Work order: Take the records below and retype them line by line, from the first line through the one containing "How far do the"; stop there.

Entries supplied:
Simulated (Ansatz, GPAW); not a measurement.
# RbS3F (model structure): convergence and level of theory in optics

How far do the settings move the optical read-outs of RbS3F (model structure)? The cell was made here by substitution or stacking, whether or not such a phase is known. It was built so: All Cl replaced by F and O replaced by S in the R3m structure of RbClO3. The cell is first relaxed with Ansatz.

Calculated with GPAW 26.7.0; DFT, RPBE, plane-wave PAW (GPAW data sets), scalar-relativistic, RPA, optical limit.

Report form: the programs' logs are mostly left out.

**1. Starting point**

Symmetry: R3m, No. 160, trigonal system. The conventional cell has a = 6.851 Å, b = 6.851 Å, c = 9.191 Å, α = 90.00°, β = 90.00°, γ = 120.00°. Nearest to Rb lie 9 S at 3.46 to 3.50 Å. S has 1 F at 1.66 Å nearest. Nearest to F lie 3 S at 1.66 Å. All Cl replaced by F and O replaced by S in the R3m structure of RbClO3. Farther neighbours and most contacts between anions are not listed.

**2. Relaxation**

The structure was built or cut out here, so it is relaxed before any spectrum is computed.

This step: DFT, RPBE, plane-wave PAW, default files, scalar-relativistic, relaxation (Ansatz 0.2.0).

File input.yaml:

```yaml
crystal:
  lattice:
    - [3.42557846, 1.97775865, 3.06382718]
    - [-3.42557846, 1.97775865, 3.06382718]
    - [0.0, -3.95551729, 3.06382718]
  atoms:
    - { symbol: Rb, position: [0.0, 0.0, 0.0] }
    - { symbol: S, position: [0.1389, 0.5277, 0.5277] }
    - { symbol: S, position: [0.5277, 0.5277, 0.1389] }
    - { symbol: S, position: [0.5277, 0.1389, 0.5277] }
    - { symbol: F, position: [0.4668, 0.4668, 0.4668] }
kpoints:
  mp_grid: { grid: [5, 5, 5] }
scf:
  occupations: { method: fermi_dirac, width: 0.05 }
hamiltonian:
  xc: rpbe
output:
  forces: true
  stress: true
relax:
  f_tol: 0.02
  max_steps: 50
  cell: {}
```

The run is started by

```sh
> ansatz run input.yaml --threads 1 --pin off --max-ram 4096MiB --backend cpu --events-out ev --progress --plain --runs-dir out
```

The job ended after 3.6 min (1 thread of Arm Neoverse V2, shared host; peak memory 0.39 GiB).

Solution:
Simulated (Ansatz, GPAW); not a measurement.
# RbS3F (model structure): convergence and level of theory in optics

How far do the settings move the optical read-outs of RbS3F (model structure)? The cell was made here by substitution or stacking, whether or not such a phase is known. It was built so: All Cl replaced by F and O replaced by S in the R3m structure of RbClO3. The cell is first relaxed with Ansatz.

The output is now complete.